Supplied data
>>

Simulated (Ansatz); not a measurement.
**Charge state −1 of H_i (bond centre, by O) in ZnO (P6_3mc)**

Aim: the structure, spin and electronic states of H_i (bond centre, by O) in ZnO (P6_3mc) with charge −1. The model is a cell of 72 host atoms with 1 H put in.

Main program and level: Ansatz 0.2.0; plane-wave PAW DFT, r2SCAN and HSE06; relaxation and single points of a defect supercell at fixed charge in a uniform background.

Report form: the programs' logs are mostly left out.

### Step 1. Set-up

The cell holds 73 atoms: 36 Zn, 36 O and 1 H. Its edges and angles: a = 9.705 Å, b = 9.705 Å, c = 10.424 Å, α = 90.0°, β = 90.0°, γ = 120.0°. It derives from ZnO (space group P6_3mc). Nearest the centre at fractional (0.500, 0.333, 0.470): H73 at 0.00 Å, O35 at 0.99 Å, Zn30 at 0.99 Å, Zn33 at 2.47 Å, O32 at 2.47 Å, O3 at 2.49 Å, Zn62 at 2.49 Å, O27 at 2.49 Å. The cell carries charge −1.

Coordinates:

<<

Assigned task
Each line of the records above must be copied exactly.

Task response
Simulated (Ansatz); not a measurement.
**Charge state −1 of H_i (bond centre, by O) in ZnO (P6_3mc)**

Aim: the structure, spin and electronic states of H_i (bond centre, by O) in ZnO (P6_3mc) with charge −1. The model is a cell of 72 host atoms with 1 H put in.

Main program and level: Ansatz 0.2.0; plane-wave PAW DFT, r2SCAN and HSE06; relaxation and single points of a defect supercell at fixed charge in a uniform background.

Report form: the programs' logs are mostly left out.

### Step 1. Set-up

The cell holds 73 atoms: 36 Zn, 36 O and 1 H. Its edges and angles: a = 9.705 Å, b = 9.705 Å, c = 10.424 Å, α = 90.0°, β = 90.0°, γ = 120.0°. It derives from ZnO (space group P6_3mc). Nearest the centre at fractional (0.500, 0.333, 0.470): H73 at 0.00 Å, O35 at 0.99 Å, Zn30 at 0.99 Å, Zn33 at 2.47 Å, O32 at 2.47 Å, O3 at 2.49 Å, Zn62 at 2.49 Å, O27 at 2.49 Å. The cell carries charge −1.

Coordinates:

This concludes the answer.